> Supplied records
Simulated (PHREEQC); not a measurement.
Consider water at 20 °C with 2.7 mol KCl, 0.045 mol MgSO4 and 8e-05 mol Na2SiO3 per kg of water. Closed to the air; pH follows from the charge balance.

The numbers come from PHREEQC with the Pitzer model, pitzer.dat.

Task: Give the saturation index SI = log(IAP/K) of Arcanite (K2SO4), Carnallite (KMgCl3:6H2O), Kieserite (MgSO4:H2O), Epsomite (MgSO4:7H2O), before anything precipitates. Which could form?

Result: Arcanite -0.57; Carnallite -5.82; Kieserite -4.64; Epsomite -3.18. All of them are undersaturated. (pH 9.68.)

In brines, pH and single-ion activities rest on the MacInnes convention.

> Work instruction
Using the entries above, give again exactly the lines from the line holding "Task: Give the" through the line holding "Result: Arcanite -0.57;". Include both end lines and nothing else.

> Answer box
Task: Give the saturation index SI = log(IAP/K) of Arcanite (K2SO4), Carnallite (KMgCl3:6H2O), Kieserite (MgSO4:H2O), Epsomite (MgSO4:7H2O), before anything precipitates. Which could form?

Result: Arcanite -0.57; Carnallite -5.82; Kieserite -4.64; Epsomite -3.18. All of them are undersaturated. (pH 9.68.)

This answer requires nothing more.